__ACTIVITY__: Nothing should be output except the lines from the top of the material below through the line that contains "Numbers of over", each exactly as written.

__SUPPLIED DATA__:
_____

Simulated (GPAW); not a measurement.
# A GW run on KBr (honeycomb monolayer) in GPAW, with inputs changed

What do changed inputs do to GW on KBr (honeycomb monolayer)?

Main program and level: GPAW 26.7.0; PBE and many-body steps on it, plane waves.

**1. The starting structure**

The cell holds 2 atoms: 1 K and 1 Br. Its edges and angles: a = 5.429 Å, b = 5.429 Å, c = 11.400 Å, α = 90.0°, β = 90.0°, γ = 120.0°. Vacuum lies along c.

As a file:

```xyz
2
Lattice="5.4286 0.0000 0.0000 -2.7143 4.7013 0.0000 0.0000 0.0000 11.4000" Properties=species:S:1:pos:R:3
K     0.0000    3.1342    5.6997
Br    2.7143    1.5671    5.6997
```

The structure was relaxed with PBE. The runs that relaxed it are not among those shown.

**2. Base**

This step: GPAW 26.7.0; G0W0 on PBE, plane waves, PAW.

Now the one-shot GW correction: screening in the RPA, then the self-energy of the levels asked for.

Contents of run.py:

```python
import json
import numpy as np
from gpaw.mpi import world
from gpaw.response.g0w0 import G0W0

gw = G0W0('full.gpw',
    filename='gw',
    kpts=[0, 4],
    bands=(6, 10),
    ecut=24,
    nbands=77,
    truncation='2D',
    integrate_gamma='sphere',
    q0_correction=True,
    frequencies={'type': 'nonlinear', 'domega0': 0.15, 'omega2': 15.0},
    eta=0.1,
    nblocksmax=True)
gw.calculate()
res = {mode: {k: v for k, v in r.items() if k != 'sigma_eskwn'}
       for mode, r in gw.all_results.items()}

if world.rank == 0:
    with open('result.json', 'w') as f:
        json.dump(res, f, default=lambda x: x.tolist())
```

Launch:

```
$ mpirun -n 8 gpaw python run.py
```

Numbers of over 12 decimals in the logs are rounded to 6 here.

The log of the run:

_____

__EXERCISE ANSWER__:
Simulated (GPAW); not a measurement.
# A GW run on KBr (honeycomb monolayer) in GPAW, with inputs changed

What do changed inputs do to GW on KBr (honeycomb monolayer)?

Main program and level: GPAW 26.7.0; PBE and many-body steps on it, plane waves.

**1. The starting structure**

The cell holds 2 atoms: 1 K and 1 Br. Its edges and angles: a = 5.429 Å, b = 5.429 Å, c = 11.400 Å, α = 90.0°, β = 90.0°, γ = 120.0°. Vacuum lies along c.

As a file:

```xyz
2
Lattice="5.4286 0.0000 0.0000 -2.7143 4.7013 0.0000 0.0000 0.0000 11.4000" Properties=species:S:1:pos:R:3
K     0.0000    3.1342    5.6997
Br    2.7143    1.5671    5.6997
```

The structure was relaxed with PBE. The runs that relaxed it are not among those shown.

**2. Base**

This step: GPAW 26.7.0; G0W0 on PBE, plane waves, PAW.

Now the one-shot GW correction: screening in the RPA, then the self-energy of the levels asked for.

Contents of run.py:

```python
import json
import numpy as np
from gpaw.mpi import world
from gpaw.response.g0w0 import G0W0

gw = G0W0('full.gpw',
    filename='gw',
    kpts=[0, 4],
    bands=(6, 10),
    ecut=24,
    nbands=77,
    truncation='2D',
    integrate_gamma='sphere',
    q0_correction=True,
    frequencies={'type': 'nonlinear', 'domega0': 0.15, 'omega2': 15.0},
    eta=0.1,
    nblocksmax=True)
gw.calculate()
res = {mode: {k: v for k, v in r.items() if k != 'sigma_eskwn'}
       for mode, r in gw.all_results.items()}

if world.rank == 0:
    with open('result.json', 'w') as f:
        json.dump(res, f, default=lambda x: x.tolist())
```

Launch:

```
$ mpirun -n 8 gpaw python run.py
```

Numbers of over 12 decimals in the logs are rounded to 6 here.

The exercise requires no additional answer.